------------

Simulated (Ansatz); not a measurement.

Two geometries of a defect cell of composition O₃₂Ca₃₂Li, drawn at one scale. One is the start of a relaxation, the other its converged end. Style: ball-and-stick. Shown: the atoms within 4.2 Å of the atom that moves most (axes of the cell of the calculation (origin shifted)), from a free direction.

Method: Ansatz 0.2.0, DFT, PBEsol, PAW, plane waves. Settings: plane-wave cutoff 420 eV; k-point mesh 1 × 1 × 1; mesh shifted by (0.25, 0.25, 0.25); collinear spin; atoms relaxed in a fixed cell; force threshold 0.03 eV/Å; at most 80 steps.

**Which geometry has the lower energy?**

------------

Work task | Type out the entries once more, precisely.

Solution |
Simulated (Ansatz); not a measurement.

Two geometries of a defect cell of composition O₃₂Ca₃₂Li, drawn at one scale. One is the start of a relaxation, the other its converged end. Style: ball-and-stick. Shown: the atoms within 4.2 Å of the atom that moves most (axes of the cell of the calculation (origin shifted)), from a free direction.

Method: Ansatz 0.2.0, DFT, PBEsol, PAW, plane waves. Settings: plane-wave cutoff 420 eV; k-point mesh 1 × 1 × 1; mesh shifted by (0.25, 0.25, 0.25); collinear spin; atoms relaxed in a fixed cell; force threshold 0.03 eV/Å; at most 80 steps.

**Which geometry has the lower energy?**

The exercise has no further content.